** DATA FOR ANALYSIS follows **

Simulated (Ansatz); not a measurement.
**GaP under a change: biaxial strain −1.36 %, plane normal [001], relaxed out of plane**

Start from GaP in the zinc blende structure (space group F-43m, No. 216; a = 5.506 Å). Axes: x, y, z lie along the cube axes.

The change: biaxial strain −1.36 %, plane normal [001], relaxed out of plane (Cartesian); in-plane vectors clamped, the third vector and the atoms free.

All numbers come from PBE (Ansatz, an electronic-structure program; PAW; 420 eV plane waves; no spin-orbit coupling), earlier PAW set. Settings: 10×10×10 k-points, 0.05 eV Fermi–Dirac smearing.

** End of DATA FOR ANALYSIS **

* [REQUIREMENT] Transcribe the records from their first line. Stop after the line with "The change: biaxial", including it.

* [RESPONSE BOX]
Simulated (Ansatz); not a measurement.
**GaP under a change: biaxial strain −1.36 %, plane normal [001], relaxed out of plane**

Start from GaP in the zinc blende structure (space group F-43m, No. 216; a = 5.506 Å). Axes: x, y, z lie along the cube axes.

The change: biaxial strain −1.36 %, plane normal [001], relaxed out of plane (Cartesian); in-plane vectors clamped, the third vector and the atoms free.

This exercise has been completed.